## Work request
Up to and including the line that contains "- Spin: not polarised", repeat each line of the data exactly, starting from the first.

## Recorded data
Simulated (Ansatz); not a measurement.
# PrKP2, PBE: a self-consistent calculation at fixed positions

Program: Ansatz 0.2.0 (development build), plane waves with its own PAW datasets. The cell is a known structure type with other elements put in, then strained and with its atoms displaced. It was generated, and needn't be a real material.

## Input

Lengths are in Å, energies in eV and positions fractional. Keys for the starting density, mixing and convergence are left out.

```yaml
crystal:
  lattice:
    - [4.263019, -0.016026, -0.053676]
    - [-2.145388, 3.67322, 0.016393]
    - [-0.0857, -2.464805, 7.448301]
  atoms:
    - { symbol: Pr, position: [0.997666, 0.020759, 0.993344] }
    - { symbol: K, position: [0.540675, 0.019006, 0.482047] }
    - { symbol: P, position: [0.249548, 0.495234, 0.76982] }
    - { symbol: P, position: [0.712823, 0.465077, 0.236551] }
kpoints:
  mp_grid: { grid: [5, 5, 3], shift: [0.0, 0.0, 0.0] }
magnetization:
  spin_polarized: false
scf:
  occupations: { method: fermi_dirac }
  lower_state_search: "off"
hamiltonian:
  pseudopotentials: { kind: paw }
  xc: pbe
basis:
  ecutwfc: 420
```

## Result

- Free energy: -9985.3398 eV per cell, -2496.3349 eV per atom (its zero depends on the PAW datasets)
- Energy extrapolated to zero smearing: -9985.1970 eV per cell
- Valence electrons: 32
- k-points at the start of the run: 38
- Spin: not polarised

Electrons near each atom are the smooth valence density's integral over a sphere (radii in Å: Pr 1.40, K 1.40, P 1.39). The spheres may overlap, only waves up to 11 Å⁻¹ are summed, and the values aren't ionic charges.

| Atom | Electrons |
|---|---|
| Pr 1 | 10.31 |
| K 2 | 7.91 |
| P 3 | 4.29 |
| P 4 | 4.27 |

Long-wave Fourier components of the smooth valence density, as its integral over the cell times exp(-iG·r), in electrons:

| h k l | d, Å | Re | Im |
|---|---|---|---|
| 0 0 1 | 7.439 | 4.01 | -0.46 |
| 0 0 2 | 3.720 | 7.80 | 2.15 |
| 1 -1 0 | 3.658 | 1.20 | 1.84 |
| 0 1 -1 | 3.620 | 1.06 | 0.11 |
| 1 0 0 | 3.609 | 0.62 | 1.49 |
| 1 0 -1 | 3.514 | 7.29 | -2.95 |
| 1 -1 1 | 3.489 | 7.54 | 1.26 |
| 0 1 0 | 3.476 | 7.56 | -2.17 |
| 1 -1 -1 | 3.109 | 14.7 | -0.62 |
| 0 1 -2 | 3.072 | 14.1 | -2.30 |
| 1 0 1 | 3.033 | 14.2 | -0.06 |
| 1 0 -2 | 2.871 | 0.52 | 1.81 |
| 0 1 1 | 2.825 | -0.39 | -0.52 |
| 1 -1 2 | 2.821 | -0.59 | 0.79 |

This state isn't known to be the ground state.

## Written answer
Simulated (Ansatz); not a measurement.
# PrKP2, PBE: a self-consistent calculation at fixed positions

Program: Ansatz 0.2.0 (development build), plane waves with its own PAW datasets. The cell is a known structure type with other elements put in, then strained and with its atoms displaced. It was generated, and needn't be a real material.

## Input

Lengths are in Å, energies in eV and positions fractional. Keys for the starting density, mixing and convergence are left out.

```yaml
crystal:
  lattice:
    - [4.263019, -0.016026, -0.053676]
    - [-2.145388, 3.67322, 0.016393]
    - [-0.0857, -2.464805, 7.448301]
  atoms:
    - { symbol: Pr, position: [0.997666, 0.020759, 0.993344] }
    - { symbol: K, position: [0.540675, 0.019006, 0.482047] }
    - { symbol: P, position: [0.249548, 0.495234, 0.76982] }
    - { symbol: P, position: [0.712823, 0.465077, 0.236551] }
kpoints:
  mp_grid: { grid: [5, 5, 3], shift: [0.0, 0.0, 0.0] }
magnetization:
  spin_polarized: false
scf:
  occupations: { method: fermi_dirac }
  lower_state_search: "off"
hamiltonian:
  pseudopotentials: { kind: paw }
  xc: pbe
basis:
  ecutwfc: 420
```

## Result

- Free energy: -9985.3398 eV per cell, -2496.3349 eV per atom (its zero depends on the PAW datasets)
- Energy extrapolated to zero smearing: -9985.1970 eV per cell
- Valence electrons: 32
- k-points at the start of the run: 38
- Spin: not polarised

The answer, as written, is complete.